*REQUIRED ACTION:* Write out again, please, the records below from the first line to the line holding "Ansatz 0.2.0; DFT", inclusive, and nothing else.

------------------------------------------------
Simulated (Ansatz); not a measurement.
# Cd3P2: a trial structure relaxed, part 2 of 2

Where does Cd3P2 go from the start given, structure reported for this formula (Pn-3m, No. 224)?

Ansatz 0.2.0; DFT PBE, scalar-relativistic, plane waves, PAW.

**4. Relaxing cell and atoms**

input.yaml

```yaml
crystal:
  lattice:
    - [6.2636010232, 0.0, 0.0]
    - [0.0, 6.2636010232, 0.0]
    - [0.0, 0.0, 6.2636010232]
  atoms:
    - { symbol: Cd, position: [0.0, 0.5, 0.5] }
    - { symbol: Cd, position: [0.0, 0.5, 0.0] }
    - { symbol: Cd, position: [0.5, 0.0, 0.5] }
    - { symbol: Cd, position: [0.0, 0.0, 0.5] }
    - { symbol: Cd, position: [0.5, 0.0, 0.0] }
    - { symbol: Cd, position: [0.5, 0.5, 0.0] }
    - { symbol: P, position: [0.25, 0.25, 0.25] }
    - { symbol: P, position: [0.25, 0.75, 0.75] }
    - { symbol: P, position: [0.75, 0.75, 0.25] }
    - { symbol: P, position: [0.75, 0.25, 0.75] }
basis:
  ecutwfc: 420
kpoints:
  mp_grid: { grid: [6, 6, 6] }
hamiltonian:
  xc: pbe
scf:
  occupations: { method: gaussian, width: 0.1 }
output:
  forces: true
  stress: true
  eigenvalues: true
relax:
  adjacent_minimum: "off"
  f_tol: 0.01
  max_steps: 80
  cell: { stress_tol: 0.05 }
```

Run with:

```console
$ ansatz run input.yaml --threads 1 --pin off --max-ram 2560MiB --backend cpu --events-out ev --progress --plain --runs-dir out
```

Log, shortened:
------------------------------------------------

*EXPECTED ANSWER:*
Simulated (Ansatz); not a measurement.
# Cd3P2: a trial structure relaxed, part 2 of 2

Where does Cd3P2 go from the start given, structure reported for this formula (Pn-3m, No. 224)?

Ansatz 0.2.0; DFT PBE, scalar-relativistic, plane waves, PAW.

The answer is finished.